╭─ Source information

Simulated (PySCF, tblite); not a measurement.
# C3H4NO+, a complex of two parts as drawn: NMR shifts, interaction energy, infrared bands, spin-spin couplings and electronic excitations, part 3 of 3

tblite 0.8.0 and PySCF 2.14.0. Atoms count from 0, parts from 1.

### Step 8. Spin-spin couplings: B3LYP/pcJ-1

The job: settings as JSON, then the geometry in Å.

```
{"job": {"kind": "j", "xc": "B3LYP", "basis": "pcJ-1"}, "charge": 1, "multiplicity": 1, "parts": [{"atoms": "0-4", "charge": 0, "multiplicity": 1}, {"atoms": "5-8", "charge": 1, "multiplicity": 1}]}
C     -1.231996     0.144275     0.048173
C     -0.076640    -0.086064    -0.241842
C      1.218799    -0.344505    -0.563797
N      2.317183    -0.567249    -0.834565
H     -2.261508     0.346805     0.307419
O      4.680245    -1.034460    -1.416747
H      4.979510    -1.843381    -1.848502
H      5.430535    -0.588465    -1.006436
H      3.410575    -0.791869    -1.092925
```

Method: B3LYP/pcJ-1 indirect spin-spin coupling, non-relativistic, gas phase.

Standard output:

╰─

## Work instruction
Please transcribe the data above without changes, from its first line to its "# C3H4NO+, a" line, and leave out anything past that.

## Task response
Simulated (PySCF, tblite); not a measurement.
# C3H4NO+, a complex of two parts as drawn: NMR shifts, interaction energy, infrared bands, spin-spin couplings and electronic excitations, part 3 of 3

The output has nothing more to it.